▸ Brief
Return the records exactly, from the first line through the "0 | 0.313 |" line.

═══ Exercise data ═══

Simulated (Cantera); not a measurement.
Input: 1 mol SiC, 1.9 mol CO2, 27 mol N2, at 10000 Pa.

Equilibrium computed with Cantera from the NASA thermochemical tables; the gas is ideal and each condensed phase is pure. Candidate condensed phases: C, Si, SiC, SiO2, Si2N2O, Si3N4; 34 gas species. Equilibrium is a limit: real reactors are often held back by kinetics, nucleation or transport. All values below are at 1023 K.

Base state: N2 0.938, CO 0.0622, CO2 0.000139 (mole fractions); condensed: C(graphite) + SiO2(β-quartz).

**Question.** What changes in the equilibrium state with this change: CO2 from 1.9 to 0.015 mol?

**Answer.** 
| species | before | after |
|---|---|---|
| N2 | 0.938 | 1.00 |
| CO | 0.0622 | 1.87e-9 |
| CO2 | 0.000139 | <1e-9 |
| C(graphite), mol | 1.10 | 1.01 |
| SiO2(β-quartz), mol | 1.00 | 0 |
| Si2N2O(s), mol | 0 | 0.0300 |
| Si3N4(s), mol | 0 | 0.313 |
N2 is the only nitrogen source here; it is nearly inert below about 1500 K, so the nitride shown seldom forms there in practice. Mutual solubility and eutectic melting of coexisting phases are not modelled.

═══

▸ Task solution
Simulated (Cantera); not a measurement.
Input: 1 mol SiC, 1.9 mol CO2, 27 mol N2, at 10000 Pa.

Equilibrium computed with Cantera from the NASA thermochemical tables; the gas is ideal and each condensed phase is pure. Candidate condensed phases: C, Si, SiC, SiO2, Si2N2O, Si3N4; 34 gas species. Equilibrium is a limit: real reactors are often held back by kinetics, nucleation or transport. All values below are at 1023 K.

Base state: N2 0.938, CO 0.0622, CO2 0.000139 (mole fractions); condensed: C(graphite) + SiO2(β-quartz).

**Question.** What changes in the equilibrium state with this change: CO2 from 1.9 to 0.015 mol?

**Answer.** 
| species | before | after |
|---|---|---|
| N2 | 0.938 | 1.00 |
| CO | 0.0622 | 1.87e-9 |
| CO2 | 0.000139 | <1e-9 |
| C(graphite), mol | 1.10 | 1.01 |
| SiO2(β-quartz), mol | 1.00 | 0 |
| Si2N2O(s), mol | 0 | 0.0300 |
| Si3N4(s), mol | 0 | 0.313 |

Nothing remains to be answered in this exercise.